_____

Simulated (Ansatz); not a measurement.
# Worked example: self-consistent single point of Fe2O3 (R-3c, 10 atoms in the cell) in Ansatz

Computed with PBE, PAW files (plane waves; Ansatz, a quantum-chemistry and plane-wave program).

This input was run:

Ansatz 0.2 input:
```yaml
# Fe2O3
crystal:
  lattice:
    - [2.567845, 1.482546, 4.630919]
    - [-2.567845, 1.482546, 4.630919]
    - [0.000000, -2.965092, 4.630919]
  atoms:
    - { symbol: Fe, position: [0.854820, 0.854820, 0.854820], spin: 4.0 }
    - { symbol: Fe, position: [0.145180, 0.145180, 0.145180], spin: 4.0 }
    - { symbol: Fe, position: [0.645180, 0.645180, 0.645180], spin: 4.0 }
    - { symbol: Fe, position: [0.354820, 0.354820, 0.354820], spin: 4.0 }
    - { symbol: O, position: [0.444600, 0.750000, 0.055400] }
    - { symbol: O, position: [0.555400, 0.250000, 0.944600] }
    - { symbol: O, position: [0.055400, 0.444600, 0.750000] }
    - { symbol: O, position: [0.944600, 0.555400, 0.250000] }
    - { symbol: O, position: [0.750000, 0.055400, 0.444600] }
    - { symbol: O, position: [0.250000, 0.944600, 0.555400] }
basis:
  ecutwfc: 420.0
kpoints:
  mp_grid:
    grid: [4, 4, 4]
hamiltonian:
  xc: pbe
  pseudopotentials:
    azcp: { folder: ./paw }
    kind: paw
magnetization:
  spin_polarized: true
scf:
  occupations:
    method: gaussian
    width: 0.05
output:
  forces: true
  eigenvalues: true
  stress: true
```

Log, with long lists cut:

_____

EXERCISE:
After locating the line that contains "This input was", please copy exactly every line from the start of the records through it, and nothing else.

PROBLEM SOLUTION:
Simulated (Ansatz); not a measurement.
# Worked example: self-consistent single point of Fe2O3 (R-3c, 10 atoms in the cell) in Ansatz

Computed with PBE, PAW files (plane waves; Ansatz, a quantum-chemistry and plane-wave program).

This input was run:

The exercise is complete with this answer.